◇ ◇ ◇ ◇

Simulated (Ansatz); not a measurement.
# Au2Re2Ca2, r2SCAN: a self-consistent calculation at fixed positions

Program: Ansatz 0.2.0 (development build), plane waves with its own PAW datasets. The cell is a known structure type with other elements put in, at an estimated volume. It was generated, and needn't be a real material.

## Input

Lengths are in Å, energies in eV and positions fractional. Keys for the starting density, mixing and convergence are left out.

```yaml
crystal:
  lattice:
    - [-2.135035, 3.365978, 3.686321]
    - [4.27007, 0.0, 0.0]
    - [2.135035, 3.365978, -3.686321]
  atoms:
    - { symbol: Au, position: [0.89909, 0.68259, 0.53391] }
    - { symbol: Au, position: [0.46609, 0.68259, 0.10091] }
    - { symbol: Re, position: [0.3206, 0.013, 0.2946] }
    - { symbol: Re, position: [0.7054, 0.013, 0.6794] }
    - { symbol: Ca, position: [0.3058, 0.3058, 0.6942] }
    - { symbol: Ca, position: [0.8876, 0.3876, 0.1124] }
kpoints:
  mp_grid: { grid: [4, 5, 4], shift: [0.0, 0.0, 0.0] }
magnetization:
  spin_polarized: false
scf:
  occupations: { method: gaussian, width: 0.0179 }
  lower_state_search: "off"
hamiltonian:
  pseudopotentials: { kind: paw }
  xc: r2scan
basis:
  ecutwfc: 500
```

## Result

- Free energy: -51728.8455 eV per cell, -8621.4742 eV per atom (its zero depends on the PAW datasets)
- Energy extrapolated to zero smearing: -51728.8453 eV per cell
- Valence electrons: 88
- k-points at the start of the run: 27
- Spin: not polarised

◇ ◇ ◇ ◇

### TASK ITEM
Having read the records, return each one exactly.

### EXERCISE ANSWER
Simulated (Ansatz); not a measurement.
# Au2Re2Ca2, r2SCAN: a self-consistent calculation at fixed positions

Program: Ansatz 0.2.0 (development build), plane waves with its own PAW datasets. The cell is a known structure type with other elements put in, at an estimated volume. It was generated, and needn't be a real material.

## Input

Lengths are in Å, energies in eV and positions fractional. Keys for the starting density, mixing and convergence are left out.

```yaml
crystal:
  lattice:
    - [-2.135035, 3.365978, 3.686321]
    - [4.27007, 0.0, 0.0]
    - [2.135035, 3.365978, -3.686321]
  atoms:
    - { symbol: Au, position: [0.89909, 0.68259, 0.53391] }
    - { symbol: Au, position: [0.46609, 0.68259, 0.10091] }
    - { symbol: Re, position: [0.3206, 0.013, 0.2946] }
    - { symbol: Re, position: [0.7054, 0.013, 0.6794] }
    - { symbol: Ca, position: [0.3058, 0.3058, 0.6942] }
    - { symbol: Ca, position: [0.8876, 0.3876, 0.1124] }
kpoints:
  mp_grid: { grid: [4, 5, 4], shift: [0.0, 0.0, 0.0] }
magnetization:
  spin_polarized: false
scf:
  occupations: { method: gaussian, width: 0.0179 }
  lower_state_search: "off"
hamiltonian:
  pseudopotentials: { kind: paw }
  xc: r2scan
basis:
  ecutwfc: 500
```

## Result

- Free energy: -51728.8455 eV per cell, -8621.4742 eV per atom (its zero depends on the PAW datasets)
- Energy extrapolated to zero smearing: -51728.8453 eV per cell
- Valence electrons: 88
- k-points at the start of the run: 27
- Spin: not polarised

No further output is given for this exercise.